_Records provided_
--- --- ---

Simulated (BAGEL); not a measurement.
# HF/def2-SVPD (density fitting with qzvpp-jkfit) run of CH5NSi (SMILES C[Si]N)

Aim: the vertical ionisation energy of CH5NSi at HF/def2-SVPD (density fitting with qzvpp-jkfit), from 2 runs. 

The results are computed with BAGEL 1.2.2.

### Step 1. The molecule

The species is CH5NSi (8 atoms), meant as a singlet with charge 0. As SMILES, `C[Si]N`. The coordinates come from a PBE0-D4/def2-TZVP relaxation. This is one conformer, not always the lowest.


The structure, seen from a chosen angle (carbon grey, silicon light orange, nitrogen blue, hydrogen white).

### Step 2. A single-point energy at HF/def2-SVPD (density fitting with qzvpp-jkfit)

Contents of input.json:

--- --- ---

_Work instruction_
Your reply should consist of all the records, set down exactly.

_Answer space_
Simulated (BAGEL); not a measurement.
# HF/def2-SVPD (density fitting with qzvpp-jkfit) run of CH5NSi (SMILES C[Si]N)

Aim: the vertical ionisation energy of CH5NSi at HF/def2-SVPD (density fitting with qzvpp-jkfit), from 2 runs. 

The results are computed with BAGEL 1.2.2.

### Step 1. The molecule

The species is CH5NSi (8 atoms), meant as a singlet with charge 0. As SMILES, `C[Si]N`. The coordinates come from a PBE0-D4/def2-TZVP relaxation. This is one conformer, not always the lowest.


The structure, seen from a chosen angle (carbon grey, silicon light orange, nitrogen blue, hydrogen white).

### Step 2. A single-point energy at HF/def2-SVPD (density fitting with qzvpp-jkfit)

Contents of input.json:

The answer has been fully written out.